- **GIVEN DATA**:
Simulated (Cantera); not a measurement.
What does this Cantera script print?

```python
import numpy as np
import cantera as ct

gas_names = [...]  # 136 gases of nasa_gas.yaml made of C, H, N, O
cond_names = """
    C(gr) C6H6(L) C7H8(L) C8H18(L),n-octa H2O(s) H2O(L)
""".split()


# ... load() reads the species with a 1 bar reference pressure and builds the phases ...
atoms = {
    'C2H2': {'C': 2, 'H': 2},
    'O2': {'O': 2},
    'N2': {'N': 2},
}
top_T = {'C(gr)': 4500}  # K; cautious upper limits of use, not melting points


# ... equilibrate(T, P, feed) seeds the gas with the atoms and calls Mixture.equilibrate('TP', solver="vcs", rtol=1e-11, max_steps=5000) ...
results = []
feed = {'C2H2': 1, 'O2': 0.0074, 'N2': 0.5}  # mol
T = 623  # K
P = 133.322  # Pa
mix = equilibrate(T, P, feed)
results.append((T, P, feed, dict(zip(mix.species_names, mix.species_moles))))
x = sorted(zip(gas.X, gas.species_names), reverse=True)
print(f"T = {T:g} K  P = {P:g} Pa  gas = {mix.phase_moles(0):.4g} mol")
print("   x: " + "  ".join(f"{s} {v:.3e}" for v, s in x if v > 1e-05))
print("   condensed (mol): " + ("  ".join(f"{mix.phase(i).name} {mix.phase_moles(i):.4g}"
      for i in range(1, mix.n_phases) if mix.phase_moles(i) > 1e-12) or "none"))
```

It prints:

- **WORK ITEM**:
The response has to contain every record shown above, unaltered and complete.

- **TASK OUTPUT**:
Simulated (Cantera); not a measurement.
What does this Cantera script print?

```python
import numpy as np
import cantera as ct

gas_names = [...]  # 136 gases of nasa_gas.yaml made of C, H, N, O
cond_names = """
    C(gr) C6H6(L) C7H8(L) C8H18(L),n-octa H2O(s) H2O(L)
""".split()


# ... load() reads the species with a 1 bar reference pressure and builds the phases ...
atoms = {
    'C2H2': {'C': 2, 'H': 2},
    'O2': {'O': 2},
    'N2': {'N': 2},
}
top_T = {'C(gr)': 4500}  # K; cautious upper limits of use, not melting points


# ... equilibrate(T, P, feed) seeds the gas with the atoms and calls Mixture.equilibrate('TP', solver="vcs", rtol=1e-11, max_steps=5000) ...
results = []
feed = {'C2H2': 1, 'O2': 0.0074, 'N2': 0.5}  # mol
T = 623  # K
P = 133.322  # Pa
mix = equilibrate(T, P, feed)
results.append((T, P, feed, dict(zip(mix.species_names, mix.species_moles))))
x = sorted(zip(gas.X, gas.species_names), reverse=True)
print(f"T = {T:g} K  P = {P:g} Pa  gas = {mix.phase_moles(0):.4g} mol")
print("   x: " + "  ".join(f"{s} {v:.3e}" for v, s in x if v > 1e-05))
print("   condensed (mol): " + ("  ".join(f"{mix.phase(i).name} {mix.phase_moles(i):.4g}"
      for i in range(1, mix.n_phases) if mix.phase_moles(i) > 1e-12) or "none"))
```

It prints:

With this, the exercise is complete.